Activity
Each line of the listing below, from the very first to the one that contains "Among the PBEsol", is to be retyped exactly as it stands.

Source material
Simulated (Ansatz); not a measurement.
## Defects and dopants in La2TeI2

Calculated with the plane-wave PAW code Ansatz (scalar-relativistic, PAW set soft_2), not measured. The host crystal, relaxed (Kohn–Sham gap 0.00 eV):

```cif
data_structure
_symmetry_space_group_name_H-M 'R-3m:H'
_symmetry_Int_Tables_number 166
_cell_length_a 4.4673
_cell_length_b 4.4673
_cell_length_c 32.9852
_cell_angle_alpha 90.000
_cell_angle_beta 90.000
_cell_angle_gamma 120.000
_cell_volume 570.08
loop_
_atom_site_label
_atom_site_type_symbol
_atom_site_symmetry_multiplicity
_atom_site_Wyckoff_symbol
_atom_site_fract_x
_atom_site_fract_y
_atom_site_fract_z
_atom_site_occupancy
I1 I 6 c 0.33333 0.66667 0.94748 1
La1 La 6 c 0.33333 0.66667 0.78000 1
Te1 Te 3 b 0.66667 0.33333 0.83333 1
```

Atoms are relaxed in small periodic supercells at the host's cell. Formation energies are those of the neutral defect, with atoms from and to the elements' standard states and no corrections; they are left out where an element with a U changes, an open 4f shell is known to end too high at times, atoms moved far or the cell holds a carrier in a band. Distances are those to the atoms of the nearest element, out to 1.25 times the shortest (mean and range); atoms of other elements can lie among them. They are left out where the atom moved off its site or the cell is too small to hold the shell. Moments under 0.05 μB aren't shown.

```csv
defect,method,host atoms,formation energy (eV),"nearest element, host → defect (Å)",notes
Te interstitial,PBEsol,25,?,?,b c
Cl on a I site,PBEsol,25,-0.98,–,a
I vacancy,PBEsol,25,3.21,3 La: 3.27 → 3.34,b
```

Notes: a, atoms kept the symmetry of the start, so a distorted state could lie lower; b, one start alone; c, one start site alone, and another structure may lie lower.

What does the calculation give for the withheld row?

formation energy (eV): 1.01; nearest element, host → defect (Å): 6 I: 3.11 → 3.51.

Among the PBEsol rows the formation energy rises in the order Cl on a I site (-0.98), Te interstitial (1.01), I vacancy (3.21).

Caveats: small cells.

Exercise solution
Simulated (Ansatz); not a measurement.
## Defects and dopants in La2TeI2

Calculated with the plane-wave PAW code Ansatz (scalar-relativistic, PAW set soft_2), not measured. The host crystal, relaxed (Kohn–Sham gap 0.00 eV):

```cif
data_structure
_symmetry_space_group_name_H-M 'R-3m:H'
_symmetry_Int_Tables_number 166
_cell_length_a 4.4673
_cell_length_b 4.4673
_cell_length_c 32.9852
_cell_angle_alpha 90.000
_cell_angle_beta 90.000
_cell_angle_gamma 120.000
_cell_volume 570.08
loop_
_atom_site_label
_atom_site_type_symbol
_atom_site_symmetry_multiplicity
_atom_site_Wyckoff_symbol
_atom_site_fract_x
_atom_site_fract_y
_atom_site_fract_z
_atom_site_occupancy
I1 I 6 c 0.33333 0.66667 0.94748 1
La1 La 6 c 0.33333 0.66667 0.78000 1
Te1 Te 3 b 0.66667 0.33333 0.83333 1
```

Atoms are relaxed in small periodic supercells at the host's cell. Formation energies are those of the neutral defect, with atoms from and to the elements' standard states and no corrections; they are left out where an element with a U changes, an open 4f shell is known to end too high at times, atoms moved far or the cell holds a carrier in a band. Distances are those to the atoms of the nearest element, out to 1.25 times the shortest (mean and range); atoms of other elements can lie among them. They are left out where the atom moved off its site or the cell is too small to hold the shell. Moments under 0.05 μB aren't shown.

```csv
defect,method,host atoms,formation energy (eV),"nearest element, host → defect (Å)",notes
Te interstitial,PBEsol,25,?,?,b c
Cl on a I site,PBEsol,25,-0.98,–,a
I vacancy,PBEsol,25,3.21,3 La: 3.27 → 3.34,b
```

Notes: a, atoms kept the symmetry of the start, so a distorted state could lie lower; b, one start alone; c, one start site alone, and another structure may lie lower.

What does the calculation give for the withheld row?

formation energy (eV): 1.01; nearest element, host → defect (Å): 6 I: 3.11 → 3.51.

Among the PBEsol rows the formation energy rises in the order Cl on a I site (-0.98), Te interstitial (1.01), I vacancy (3.21).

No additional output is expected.